→ **Brief**: Give back each line below verbatim.

**** Given records ****

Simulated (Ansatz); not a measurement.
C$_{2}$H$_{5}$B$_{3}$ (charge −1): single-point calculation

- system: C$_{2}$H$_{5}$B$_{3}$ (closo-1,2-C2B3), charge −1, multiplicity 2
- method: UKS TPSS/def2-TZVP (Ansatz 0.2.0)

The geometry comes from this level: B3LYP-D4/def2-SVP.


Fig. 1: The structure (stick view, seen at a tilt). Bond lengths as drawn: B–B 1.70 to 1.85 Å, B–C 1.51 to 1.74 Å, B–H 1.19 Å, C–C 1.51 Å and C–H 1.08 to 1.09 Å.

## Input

****

→ **Written answer**:
Simulated (Ansatz); not a measurement.
C$_{2}$H$_{5}$B$_{3}$ (charge −1): single-point calculation

- system: C$_{2}$H$_{5}$B$_{3}$ (closo-1,2-C2B3), charge −1, multiplicity 2
- method: UKS TPSS/def2-TZVP (Ansatz 0.2.0)

The geometry comes from this level: B3LYP-D4/def2-SVP.


Fig. 1: The structure (stick view, seen at a tilt). Bond lengths as drawn: B–B 1.70 to 1.85 Å, B–C 1.51 to 1.74 Å, B–H 1.19 Å, C–C 1.51 Å and C–H 1.08 to 1.09 Å.

## Input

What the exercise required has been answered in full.